> [Supplied records]:
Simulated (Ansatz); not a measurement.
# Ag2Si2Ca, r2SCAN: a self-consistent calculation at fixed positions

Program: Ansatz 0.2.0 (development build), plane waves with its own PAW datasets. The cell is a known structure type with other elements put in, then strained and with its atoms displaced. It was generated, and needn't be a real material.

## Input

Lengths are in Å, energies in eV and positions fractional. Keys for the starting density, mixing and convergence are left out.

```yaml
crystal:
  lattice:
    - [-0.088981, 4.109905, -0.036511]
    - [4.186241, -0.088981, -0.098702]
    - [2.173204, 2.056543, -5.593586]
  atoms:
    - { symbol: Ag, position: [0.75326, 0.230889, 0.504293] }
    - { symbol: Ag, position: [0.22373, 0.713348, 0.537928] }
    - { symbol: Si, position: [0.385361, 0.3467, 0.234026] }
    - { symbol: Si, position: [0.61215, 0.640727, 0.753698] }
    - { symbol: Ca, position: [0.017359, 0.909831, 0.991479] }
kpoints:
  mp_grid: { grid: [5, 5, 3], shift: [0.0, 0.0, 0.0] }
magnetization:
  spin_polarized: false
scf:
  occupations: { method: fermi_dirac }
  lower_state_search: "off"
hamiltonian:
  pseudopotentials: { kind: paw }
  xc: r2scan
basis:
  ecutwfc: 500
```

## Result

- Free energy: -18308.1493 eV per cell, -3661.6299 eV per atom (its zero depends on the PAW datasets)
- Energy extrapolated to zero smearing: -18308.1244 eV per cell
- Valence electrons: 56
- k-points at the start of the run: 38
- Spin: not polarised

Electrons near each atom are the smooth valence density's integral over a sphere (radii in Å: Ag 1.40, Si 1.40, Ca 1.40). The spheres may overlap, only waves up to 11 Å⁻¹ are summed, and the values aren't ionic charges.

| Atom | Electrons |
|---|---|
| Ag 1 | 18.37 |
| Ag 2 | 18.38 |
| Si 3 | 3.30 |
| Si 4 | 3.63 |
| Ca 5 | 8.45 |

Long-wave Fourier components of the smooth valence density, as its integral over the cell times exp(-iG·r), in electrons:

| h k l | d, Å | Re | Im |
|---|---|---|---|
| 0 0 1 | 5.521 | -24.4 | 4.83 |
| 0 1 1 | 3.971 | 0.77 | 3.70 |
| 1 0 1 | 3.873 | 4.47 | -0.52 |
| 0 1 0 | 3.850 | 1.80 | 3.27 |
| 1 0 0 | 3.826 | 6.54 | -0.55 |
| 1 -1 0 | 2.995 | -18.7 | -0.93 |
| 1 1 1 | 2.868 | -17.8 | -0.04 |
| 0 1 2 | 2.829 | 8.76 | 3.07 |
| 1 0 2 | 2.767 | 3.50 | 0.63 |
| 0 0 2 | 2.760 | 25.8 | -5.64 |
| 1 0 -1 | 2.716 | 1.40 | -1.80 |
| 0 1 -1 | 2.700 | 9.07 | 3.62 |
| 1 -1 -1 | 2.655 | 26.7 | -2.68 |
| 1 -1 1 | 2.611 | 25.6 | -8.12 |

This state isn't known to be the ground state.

> [Required action]: Each line from the top of the records down to the one with "1.80 | 3.27 |" must be retyped exactly; include both ends and nothing else.

> [Exercise result]:
Simulated (Ansatz); not a measurement.
# Ag2Si2Ca, r2SCAN: a self-consistent calculation at fixed positions

Program: Ansatz 0.2.0 (development build), plane waves with its own PAW datasets. The cell is a known structure type with other elements put in, then strained and with its atoms displaced. It was generated, and needn't be a real material.

## Input

Lengths are in Å, energies in eV and positions fractional. Keys for the starting density, mixing and convergence are left out.

```yaml
crystal:
  lattice:
    - [-0.088981, 4.109905, -0.036511]
    - [4.186241, -0.088981, -0.098702]
    - [2.173204, 2.056543, -5.593586]
  atoms:
    - { symbol: Ag, position: [0.75326, 0.230889, 0.504293] }
    - { symbol: Ag, position: [0.22373, 0.713348, 0.537928] }
    - { symbol: Si, position: [0.385361, 0.3467, 0.234026] }
    - { symbol: Si, position: [0.61215, 0.640727, 0.753698] }
    - { symbol: Ca, position: [0.017359, 0.909831, 0.991479] }
kpoints:
  mp_grid: { grid: [5, 5, 3], shift: [0.0, 0.0, 0.0] }
magnetization:
  spin_polarized: false
scf:
  occupations: { method: fermi_dirac }
  lower_state_search: "off"
hamiltonian:
  pseudopotentials: { kind: paw }
  xc: r2scan
basis:
  ecutwfc: 500
```

## Result

- Free energy: -18308.1493 eV per cell, -3661.6299 eV per atom (its zero depends on the PAW datasets)
- Energy extrapolated to zero smearing: -18308.1244 eV per cell
- Valence electrons: 56
- k-points at the start of the run: 38
- Spin: not polarised

Electrons near each atom are the smooth valence density's integral over a sphere (radii in Å: Ag 1.40, Si 1.40, Ca 1.40). The spheres may overlap, only waves up to 11 Å⁻¹ are summed, and the values aren't ionic charges.

| Atom | Electrons |
|---|---|
| Ag 1 | 18.37 |
| Ag 2 | 18.38 |
| Si 3 | 3.30 |
| Si 4 | 3.63 |
| Ca 5 | 8.45 |

Long-wave Fourier components of the smooth valence density, as its integral over the cell times exp(-iG·r), in electrons:

| h k l | d, Å | Re | Im |
|---|---|---|---|
| 0 0 1 | 5.521 | -24.4 | 4.83 |
| 0 1 1 | 3.971 | 0.77 | 3.70 |
| 1 0 1 | 3.873 | 4.47 | -0.52 |
| 0 1 0 | 3.850 | 1.80 | 3.27 |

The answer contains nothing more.